(EXTRACTED ENTRIES Opens)

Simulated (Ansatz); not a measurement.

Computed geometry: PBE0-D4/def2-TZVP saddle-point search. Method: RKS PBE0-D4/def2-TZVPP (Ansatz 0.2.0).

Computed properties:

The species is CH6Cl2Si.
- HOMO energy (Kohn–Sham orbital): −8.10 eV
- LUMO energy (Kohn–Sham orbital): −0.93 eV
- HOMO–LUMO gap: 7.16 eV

(EXTRACTED ENTRIES Closes)

§ **EXERCISE**:
Your response must contain the complete listing, copied without deviation.

§ **TASK RESULT**:
Simulated (Ansatz); not a measurement.

Computed geometry: PBE0-D4/def2-TZVP saddle-point search. Method: RKS PBE0-D4/def2-TZVPP (Ansatz 0.2.0).

Computed properties:

The species is CH6Cl2Si.
- HOMO energy (Kohn–Sham orbital): −8.10 eV
- LUMO energy (Kohn–Sham orbital): −0.93 eV
- HOMO–LUMO gap: 7.16 eV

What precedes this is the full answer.